- EXERCISE
Exact reproduction required: print each line of the material below.

- EXCERPTED DATA
BEGIN

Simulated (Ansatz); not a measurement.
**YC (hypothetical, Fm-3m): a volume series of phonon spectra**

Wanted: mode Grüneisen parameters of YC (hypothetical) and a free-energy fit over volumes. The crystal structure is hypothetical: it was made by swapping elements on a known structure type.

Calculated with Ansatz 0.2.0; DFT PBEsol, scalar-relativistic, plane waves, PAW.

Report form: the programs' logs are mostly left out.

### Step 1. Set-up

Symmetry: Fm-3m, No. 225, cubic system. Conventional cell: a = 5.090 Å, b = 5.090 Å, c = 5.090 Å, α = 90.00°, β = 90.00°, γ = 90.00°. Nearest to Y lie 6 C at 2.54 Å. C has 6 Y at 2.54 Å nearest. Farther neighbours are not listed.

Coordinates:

END

- RESULT
Simulated (Ansatz); not a measurement.
**YC (hypothetical, Fm-3m): a volume series of phonon spectra**

Wanted: mode Grüneisen parameters of YC (hypothetical) and a free-energy fit over volumes. The crystal structure is hypothetical: it was made by swapping elements on a known structure type.

Calculated with Ansatz 0.2.0; DFT PBEsol, scalar-relativistic, plane waves, PAW.

Report form: the programs' logs are mostly left out.

### Step 1. Set-up

Symmetry: Fm-3m, No. 225, cubic system. Conventional cell: a = 5.090 Å, b = 5.090 Å, c = 5.090 Å, α = 90.00°, β = 90.00°, γ = 90.00°. Nearest to Y lie 6 C at 2.54 Å. C has 6 Y at 2.54 Å nearest. Farther neighbours are not listed.

Coordinates:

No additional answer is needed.